Exercise:
With nothing added and nothing dropped, copy the entire listing.

Information provided:
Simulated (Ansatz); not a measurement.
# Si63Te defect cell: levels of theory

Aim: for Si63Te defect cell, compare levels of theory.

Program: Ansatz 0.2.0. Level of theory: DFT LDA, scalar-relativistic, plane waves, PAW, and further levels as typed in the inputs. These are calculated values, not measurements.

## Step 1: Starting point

Written reply:
Simulated (Ansatz); not a measurement.
# Si63Te defect cell: levels of theory

Aim: for Si63Te defect cell, compare levels of theory.

Program: Ansatz 0.2.0. Level of theory: DFT LDA, scalar-relativistic, plane waves, PAW, and further levels as typed in the inputs. These are calculated values, not measurements.

## Step 1: Starting point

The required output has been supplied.